→ Assignment
Restate the data below word for word, keeping each line intact.

→ Exercise data
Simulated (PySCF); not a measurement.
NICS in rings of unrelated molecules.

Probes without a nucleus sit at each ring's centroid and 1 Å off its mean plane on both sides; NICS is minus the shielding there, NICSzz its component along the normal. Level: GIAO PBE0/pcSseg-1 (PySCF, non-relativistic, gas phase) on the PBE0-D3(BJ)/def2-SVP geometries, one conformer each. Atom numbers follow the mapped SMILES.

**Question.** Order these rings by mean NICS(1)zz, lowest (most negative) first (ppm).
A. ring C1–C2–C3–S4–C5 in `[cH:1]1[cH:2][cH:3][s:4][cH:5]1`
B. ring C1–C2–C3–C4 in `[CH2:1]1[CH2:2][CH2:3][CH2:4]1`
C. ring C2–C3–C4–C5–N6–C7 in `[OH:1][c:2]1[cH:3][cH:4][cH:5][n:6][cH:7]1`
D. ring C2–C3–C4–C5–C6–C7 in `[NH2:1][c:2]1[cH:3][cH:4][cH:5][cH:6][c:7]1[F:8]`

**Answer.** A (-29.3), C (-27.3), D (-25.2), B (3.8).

→ Your solution
Simulated (PySCF); not a measurement.
NICS in rings of unrelated molecules.

Probes without a nucleus sit at each ring's centroid and 1 Å off its mean plane on both sides; NICS is minus the shielding there, NICSzz its component along the normal. Level: GIAO PBE0/pcSseg-1 (PySCF, non-relativistic, gas phase) on the PBE0-D3(BJ)/def2-SVP geometries, one conformer each. Atom numbers follow the mapped SMILES.

**Question.** Order these rings by mean NICS(1)zz, lowest (most negative) first (ppm).
A. ring C1–C2–C3–S4–C5 in `[cH:1]1[cH:2][cH:3][s:4][cH:5]1`
B. ring C1–C2–C3–C4 in `[CH2:1]1[CH2:2][CH2:3][CH2:4]1`
C. ring C2–C3–C4–C5–N6–C7 in `[OH:1][c:2]1[cH:3][cH:4][cH:5][n:6][cH:7]1`
D. ring C2–C3–C4–C5–C6–C7 in `[NH2:1][c:2]1[cH:3][cH:4][cH:5][cH:6][c:7]1[F:8]`

**Answer.** A (-29.3), C (-27.3), D (-25.2), B (3.8).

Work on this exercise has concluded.